▶ **RECORDS SHOWN**:
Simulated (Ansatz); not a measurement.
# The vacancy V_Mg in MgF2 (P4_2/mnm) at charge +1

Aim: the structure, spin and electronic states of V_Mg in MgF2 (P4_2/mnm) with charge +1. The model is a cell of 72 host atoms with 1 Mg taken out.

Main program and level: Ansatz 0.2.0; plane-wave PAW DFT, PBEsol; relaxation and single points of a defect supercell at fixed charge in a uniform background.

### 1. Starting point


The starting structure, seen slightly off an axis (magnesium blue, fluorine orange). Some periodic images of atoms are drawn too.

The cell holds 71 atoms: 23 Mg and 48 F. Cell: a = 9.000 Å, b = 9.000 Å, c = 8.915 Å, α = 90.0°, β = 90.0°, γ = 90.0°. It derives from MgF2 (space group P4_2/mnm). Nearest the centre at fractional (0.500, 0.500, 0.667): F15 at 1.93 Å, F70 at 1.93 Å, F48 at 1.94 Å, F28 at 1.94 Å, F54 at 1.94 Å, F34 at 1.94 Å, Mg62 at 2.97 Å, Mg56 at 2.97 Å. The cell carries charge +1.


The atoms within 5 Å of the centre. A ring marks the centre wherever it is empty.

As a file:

▶ **BRIEF**: In the entries above, find the line with "The starting structure, seen" and the line with "The atoms within", then restate word for word both of them and every line between, with nothing more.

▶ **EXERCISE SOLUTION**:
The starting structure, seen slightly off an axis (magnesium blue, fluorine orange). Some periodic images of atoms are drawn too.

The cell holds 71 atoms: 23 Mg and 48 F. Cell: a = 9.000 Å, b = 9.000 Å, c = 8.915 Å, α = 90.0°, β = 90.0°, γ = 90.0°. It derives from MgF2 (space group P4_2/mnm). Nearest the centre at fractional (0.500, 0.500, 0.667): F15 at 1.93 Å, F70 at 1.93 Å, F48 at 1.94 Å, F28 at 1.94 Å, F54 at 1.94 Å, F34 at 1.94 Å, Mg62 at 2.97 Å, Mg56 at 2.97 Å. The cell carries charge +1.


The atoms within 5 Å of the centre. A ring marks the centre wherever it is empty.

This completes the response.